— WORK REQUEST —
Everything from the line containing "The calculation used" through the line containing "Formation energies are" in the listing below should be copied exactly, and nothing more.

▽

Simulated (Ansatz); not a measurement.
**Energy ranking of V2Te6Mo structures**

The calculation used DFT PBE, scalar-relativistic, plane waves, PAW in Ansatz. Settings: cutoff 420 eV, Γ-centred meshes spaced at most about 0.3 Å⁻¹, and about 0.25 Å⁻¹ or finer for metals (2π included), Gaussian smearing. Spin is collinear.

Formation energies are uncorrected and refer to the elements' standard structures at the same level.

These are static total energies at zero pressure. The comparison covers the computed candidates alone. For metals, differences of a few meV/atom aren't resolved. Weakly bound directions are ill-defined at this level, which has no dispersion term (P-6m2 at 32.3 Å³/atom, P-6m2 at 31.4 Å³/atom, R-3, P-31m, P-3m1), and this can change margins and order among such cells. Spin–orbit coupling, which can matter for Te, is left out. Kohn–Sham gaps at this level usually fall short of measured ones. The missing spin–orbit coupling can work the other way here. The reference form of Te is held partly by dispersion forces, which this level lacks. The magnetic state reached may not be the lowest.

△

— WORKED SOLUTION —
The calculation used DFT PBE, scalar-relativistic, plane waves, PAW in Ansatz. Settings: cutoff 420 eV, Γ-centred meshes spaced at most about 0.3 Å⁻¹, and about 0.25 Å⁻¹ or finer for metals (2π included), Gaussian smearing. Spin is collinear.

Formation energies are uncorrected and refer to the elements' standard structures at the same level.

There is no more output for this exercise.